Source data:
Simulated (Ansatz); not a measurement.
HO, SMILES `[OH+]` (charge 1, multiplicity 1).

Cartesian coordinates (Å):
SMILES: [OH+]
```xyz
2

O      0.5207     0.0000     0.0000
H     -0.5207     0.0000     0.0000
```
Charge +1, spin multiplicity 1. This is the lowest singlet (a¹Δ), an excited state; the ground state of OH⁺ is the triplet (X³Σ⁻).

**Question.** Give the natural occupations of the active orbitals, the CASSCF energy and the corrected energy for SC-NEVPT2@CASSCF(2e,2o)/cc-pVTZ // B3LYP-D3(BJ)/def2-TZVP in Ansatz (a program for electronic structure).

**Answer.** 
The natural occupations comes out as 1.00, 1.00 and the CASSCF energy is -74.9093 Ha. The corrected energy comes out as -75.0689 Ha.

Work item:
Copy the records above exactly as they appear.

Exercise answer:
Simulated (Ansatz); not a measurement.
HO, SMILES `[OH+]` (charge 1, multiplicity 1).

Cartesian coordinates (Å):
SMILES: [OH+]
```xyz
2

O      0.5207     0.0000     0.0000
H     -0.5207     0.0000     0.0000
```
Charge +1, spin multiplicity 1. This is the lowest singlet (a¹Δ), an excited state; the ground state of OH⁺ is the triplet (X³Σ⁻).

**Question.** Give the natural occupations of the active orbitals, the CASSCF energy and the corrected energy for SC-NEVPT2@CASSCF(2e,2o)/cc-pVTZ // B3LYP-D3(BJ)/def2-TZVP in Ansatz (a program for electronic structure).

**Answer.** 
The natural occupations comes out as 1.00, 1.00 and the CASSCF energy is -74.9093 Ha. The corrected energy comes out as -75.0689 Ha.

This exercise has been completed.